● Action item
Transcribe the records below line by line, exactly as they read.

● Data section
Segment Open

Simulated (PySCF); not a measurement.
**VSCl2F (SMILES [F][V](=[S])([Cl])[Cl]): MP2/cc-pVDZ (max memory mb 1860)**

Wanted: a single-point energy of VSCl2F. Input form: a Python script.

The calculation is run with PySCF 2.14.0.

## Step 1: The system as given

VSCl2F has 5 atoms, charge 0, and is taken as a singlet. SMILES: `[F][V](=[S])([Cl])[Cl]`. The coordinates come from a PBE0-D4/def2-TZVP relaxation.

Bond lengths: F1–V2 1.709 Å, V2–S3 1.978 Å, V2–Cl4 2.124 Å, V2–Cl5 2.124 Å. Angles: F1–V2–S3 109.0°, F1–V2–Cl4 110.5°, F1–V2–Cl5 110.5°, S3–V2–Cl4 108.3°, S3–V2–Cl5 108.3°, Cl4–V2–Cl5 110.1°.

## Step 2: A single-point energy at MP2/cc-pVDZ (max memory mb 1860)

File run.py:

Segment Closed

● Answer area
Simulated (PySCF); not a measurement.
**VSCl2F (SMILES [F][V](=[S])([Cl])[Cl]): MP2/cc-pVDZ (max memory mb 1860)**

Wanted: a single-point energy of VSCl2F. Input form: a Python script.

The calculation is run with PySCF 2.14.0.

## Step 1: The system as given

VSCl2F has 5 atoms, charge 0, and is taken as a singlet. SMILES: `[F][V](=[S])([Cl])[Cl]`. The coordinates come from a PBE0-D4/def2-TZVP relaxation.

Bond lengths: F1–V2 1.709 Å, V2–S3 1.978 Å, V2–Cl4 2.124 Å, V2–Cl5 2.124 Å. Angles: F1–V2–S3 109.0°, F1–V2–Cl4 110.5°, F1–V2–Cl5 110.5°, S3–V2–Cl4 108.3°, S3–V2–Cl5 108.3°, Cl4–V2–Cl5 110.1°.

## Step 2: A single-point energy at MP2/cc-pVDZ (max memory mb 1860)

File run.py:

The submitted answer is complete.